» **Activity**: Every line from the top of the material through the line holding "The cells in" should be copied exactly, and only those lines.

---------------

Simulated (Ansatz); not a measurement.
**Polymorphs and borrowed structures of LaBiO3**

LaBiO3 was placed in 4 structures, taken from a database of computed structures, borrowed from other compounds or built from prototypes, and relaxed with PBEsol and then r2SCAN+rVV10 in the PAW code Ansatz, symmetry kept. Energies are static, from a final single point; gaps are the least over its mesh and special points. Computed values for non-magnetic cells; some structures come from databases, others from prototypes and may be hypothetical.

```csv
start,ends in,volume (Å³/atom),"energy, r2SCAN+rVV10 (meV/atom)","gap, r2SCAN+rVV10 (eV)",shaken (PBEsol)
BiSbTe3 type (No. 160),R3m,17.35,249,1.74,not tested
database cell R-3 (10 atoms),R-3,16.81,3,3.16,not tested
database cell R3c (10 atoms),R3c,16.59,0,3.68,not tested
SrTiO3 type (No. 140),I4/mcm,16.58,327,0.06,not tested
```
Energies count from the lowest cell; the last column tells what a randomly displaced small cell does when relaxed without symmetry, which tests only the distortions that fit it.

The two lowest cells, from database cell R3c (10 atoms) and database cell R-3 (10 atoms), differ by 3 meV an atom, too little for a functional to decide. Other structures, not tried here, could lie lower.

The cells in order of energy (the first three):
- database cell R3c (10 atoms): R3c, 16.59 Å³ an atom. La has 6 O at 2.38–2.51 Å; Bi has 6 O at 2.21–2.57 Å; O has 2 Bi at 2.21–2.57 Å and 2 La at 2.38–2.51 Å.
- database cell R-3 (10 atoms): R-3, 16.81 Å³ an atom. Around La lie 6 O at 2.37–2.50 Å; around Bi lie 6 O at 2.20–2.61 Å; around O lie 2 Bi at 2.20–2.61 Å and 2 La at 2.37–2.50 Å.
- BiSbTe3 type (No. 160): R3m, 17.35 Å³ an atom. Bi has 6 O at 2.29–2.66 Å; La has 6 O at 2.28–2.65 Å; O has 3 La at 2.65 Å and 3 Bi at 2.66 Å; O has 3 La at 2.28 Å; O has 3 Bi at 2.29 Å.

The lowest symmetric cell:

---------------

» **Task solution**:
Simulated (Ansatz); not a measurement.
**Polymorphs and borrowed structures of LaBiO3**

LaBiO3 was placed in 4 structures, taken from a database of computed structures, borrowed from other compounds or built from prototypes, and relaxed with PBEsol and then r2SCAN+rVV10 in the PAW code Ansatz, symmetry kept. Energies are static, from a final single point; gaps are the least over its mesh and special points. Computed values for non-magnetic cells; some structures come from databases, others from prototypes and may be hypothetical.

```csv
start,ends in,volume (Å³/atom),"energy, r2SCAN+rVV10 (meV/atom)","gap, r2SCAN+rVV10 (eV)",shaken (PBEsol)
BiSbTe3 type (No. 160),R3m,17.35,249,1.74,not tested
database cell R-3 (10 atoms),R-3,16.81,3,3.16,not tested
database cell R3c (10 atoms),R3c,16.59,0,3.68,not tested
SrTiO3 type (No. 140),I4/mcm,16.58,327,0.06,not tested
```
Energies count from the lowest cell; the last column tells what a randomly displaced small cell does when relaxed without symmetry, which tests only the distortions that fit it.

The two lowest cells, from database cell R3c (10 atoms) and database cell R-3 (10 atoms), differ by 3 meV an atom, too little for a functional to decide. Other structures, not tried here, could lie lower.

The cells in order of energy (the first three):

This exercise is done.